▶ **WORK INSTRUCTION**
Set down each line of the listing below exactly as it is written.

Content starts

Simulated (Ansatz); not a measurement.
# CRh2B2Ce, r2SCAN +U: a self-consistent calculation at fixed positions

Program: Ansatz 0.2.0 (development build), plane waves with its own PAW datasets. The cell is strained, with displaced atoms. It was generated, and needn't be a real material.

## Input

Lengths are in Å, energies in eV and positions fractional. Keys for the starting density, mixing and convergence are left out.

Content ends

▶ **EXERCISE ANSWER**
Simulated (Ansatz); not a measurement.
# CRh2B2Ce, r2SCAN +U: a self-consistent calculation at fixed positions

Program: Ansatz 0.2.0 (development build), plane waves with its own PAW datasets. The cell is strained, with displaced atoms. It was generated, and needn't be a real material.

## Input

Lengths are in Å, energies in eV and positions fractional. Keys for the starting density, mixing and convergence are left out.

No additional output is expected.